## Source information
*****

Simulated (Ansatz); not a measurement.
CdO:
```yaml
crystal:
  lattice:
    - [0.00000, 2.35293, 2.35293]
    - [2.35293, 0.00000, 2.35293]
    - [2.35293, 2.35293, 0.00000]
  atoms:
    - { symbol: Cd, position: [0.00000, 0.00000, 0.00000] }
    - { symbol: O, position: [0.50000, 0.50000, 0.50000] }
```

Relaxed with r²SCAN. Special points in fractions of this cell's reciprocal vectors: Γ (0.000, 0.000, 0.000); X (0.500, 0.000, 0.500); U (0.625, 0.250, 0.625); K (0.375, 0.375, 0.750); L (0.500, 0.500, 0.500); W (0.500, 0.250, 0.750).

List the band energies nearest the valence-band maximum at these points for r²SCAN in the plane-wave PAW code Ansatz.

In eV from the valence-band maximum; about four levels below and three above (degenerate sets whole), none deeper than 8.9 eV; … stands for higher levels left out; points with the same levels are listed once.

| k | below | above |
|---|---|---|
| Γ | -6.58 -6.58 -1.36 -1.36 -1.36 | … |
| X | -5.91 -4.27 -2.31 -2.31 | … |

*****

## Task item
Print all of the entries exactly as they appear.

## Response
Simulated (Ansatz); not a measurement.
CdO:
```yaml
crystal:
  lattice:
    - [0.00000, 2.35293, 2.35293]
    - [2.35293, 0.00000, 2.35293]
    - [2.35293, 2.35293, 0.00000]
  atoms:
    - { symbol: Cd, position: [0.00000, 0.00000, 0.00000] }
    - { symbol: O, position: [0.50000, 0.50000, 0.50000] }
```

Relaxed with r²SCAN. Special points in fractions of this cell's reciprocal vectors: Γ (0.000, 0.000, 0.000); X (0.500, 0.000, 0.500); U (0.625, 0.250, 0.625); K (0.375, 0.375, 0.750); L (0.500, 0.500, 0.500); W (0.500, 0.250, 0.750).

List the band energies nearest the valence-band maximum at these points for r²SCAN in the plane-wave PAW code Ansatz.

In eV from the valence-band maximum; about four levels below and three above (degenerate sets whole), none deeper than 8.9 eV; … stands for higher levels left out; points with the same levels are listed once.

| k | below | above |
|---|---|---|
| Γ | -6.58 -6.58 -1.36 -1.36 -1.36 | … |
| X | -5.91 -4.27 -2.31 -2.31 | … |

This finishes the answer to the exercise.